== ACTION ITEM ==
Each line of the material, from the first through the one containing "- Spin: not polarised", is to be written out exactly.

- - -
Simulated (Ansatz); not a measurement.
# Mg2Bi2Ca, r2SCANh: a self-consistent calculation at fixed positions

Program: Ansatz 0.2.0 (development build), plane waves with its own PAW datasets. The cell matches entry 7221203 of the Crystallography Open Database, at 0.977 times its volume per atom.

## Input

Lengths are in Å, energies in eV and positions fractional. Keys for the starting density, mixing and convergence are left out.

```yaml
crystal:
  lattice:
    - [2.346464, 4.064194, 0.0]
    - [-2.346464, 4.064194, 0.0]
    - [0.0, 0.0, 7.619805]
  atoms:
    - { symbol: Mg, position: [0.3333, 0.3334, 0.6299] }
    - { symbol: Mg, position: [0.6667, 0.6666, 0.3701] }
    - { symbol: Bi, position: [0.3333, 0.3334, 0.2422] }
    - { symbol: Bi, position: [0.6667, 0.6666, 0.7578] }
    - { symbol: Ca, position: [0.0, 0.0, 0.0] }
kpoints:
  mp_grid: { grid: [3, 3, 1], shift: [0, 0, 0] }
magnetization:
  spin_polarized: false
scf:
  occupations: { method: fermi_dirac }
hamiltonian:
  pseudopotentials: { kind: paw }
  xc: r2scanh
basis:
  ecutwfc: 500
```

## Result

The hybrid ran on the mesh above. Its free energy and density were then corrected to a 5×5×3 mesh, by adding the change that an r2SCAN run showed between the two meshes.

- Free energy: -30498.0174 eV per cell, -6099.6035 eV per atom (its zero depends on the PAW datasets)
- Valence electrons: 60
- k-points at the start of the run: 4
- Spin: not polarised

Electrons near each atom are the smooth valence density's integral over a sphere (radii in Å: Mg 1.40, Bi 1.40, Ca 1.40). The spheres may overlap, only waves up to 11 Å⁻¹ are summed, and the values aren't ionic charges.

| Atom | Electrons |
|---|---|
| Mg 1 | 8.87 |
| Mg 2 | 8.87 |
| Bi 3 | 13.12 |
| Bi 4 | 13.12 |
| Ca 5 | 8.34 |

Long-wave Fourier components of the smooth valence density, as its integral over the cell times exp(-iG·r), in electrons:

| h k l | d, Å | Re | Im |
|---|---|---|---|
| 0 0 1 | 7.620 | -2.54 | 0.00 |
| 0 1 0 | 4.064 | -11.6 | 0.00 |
- - -

== EXERCISE SOLUTION ==
Simulated (Ansatz); not a measurement.
# Mg2Bi2Ca, r2SCANh: a self-consistent calculation at fixed positions

Program: Ansatz 0.2.0 (development build), plane waves with its own PAW datasets. The cell matches entry 7221203 of the Crystallography Open Database, at 0.977 times its volume per atom.

## Input

Lengths are in Å, energies in eV and positions fractional. Keys for the starting density, mixing and convergence are left out.

```yaml
crystal:
  lattice:
    - [2.346464, 4.064194, 0.0]
    - [-2.346464, 4.064194, 0.0]
    - [0.0, 0.0, 7.619805]
  atoms:
    - { symbol: Mg, position: [0.3333, 0.3334, 0.6299] }
    - { symbol: Mg, position: [0.6667, 0.6666, 0.3701] }
    - { symbol: Bi, position: [0.3333, 0.3334, 0.2422] }
    - { symbol: Bi, position: [0.6667, 0.6666, 0.7578] }
    - { symbol: Ca, position: [0.0, 0.0, 0.0] }
kpoints:
  mp_grid: { grid: [3, 3, 1], shift: [0, 0, 0] }
magnetization:
  spin_polarized: false
scf:
  occupations: { method: fermi_dirac }
hamiltonian:
  pseudopotentials: { kind: paw }
  xc: r2scanh
basis:
  ecutwfc: 500
```

## Result

The hybrid ran on the mesh above. Its free energy and density were then corrected to a 5×5×3 mesh, by adding the change that an r2SCAN run showed between the two meshes.

- Free energy: -30498.0174 eV per cell, -6099.6035 eV per atom (its zero depends on the PAW datasets)
- Valence electrons: 60
- k-points at the start of the run: 4
- Spin: not polarised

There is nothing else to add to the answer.